──────── AVAILABLE DATA

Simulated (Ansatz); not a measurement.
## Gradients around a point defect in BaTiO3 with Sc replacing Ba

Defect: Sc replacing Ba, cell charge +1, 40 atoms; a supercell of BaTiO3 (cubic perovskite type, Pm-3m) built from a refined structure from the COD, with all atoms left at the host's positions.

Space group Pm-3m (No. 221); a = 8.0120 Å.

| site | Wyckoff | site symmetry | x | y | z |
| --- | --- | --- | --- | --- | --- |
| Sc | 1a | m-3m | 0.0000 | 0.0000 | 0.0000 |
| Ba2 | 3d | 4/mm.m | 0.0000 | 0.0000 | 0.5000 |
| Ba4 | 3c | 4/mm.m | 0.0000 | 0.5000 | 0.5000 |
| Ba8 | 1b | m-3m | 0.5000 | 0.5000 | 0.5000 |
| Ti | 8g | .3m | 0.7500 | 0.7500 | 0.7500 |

────────────────

Would you output every line of the listing exactly?

Simulated (Ansatz); not a measurement.
## Gradients around a point defect in BaTiO3 with Sc replacing Ba

Defect: Sc replacing Ba, cell charge +1, 40 atoms; a supercell of BaTiO3 (cubic perovskite type, Pm-3m) built from a refined structure from the COD, with all atoms left at the host's positions.

Space group Pm-3m (No. 221); a = 8.0120 Å.

| site | Wyckoff | site symmetry | x | y | z |
| --- | --- | --- | --- | --- | --- |
| Sc | 1a | m-3m | 0.0000 | 0.0000 | 0.0000 |
| Ba2 | 3d | 4/mm.m | 0.0000 | 0.0000 | 0.5000 |
| Ba4 | 3c | 4/mm.m | 0.0000 | 0.5000 | 0.5000 |
| Ba8 | 1b | m-3m | 0.5000 | 0.5000 | 0.5000 |
| Ti | 8g | .3m | 0.7500 | 0.7500 | 0.7500 |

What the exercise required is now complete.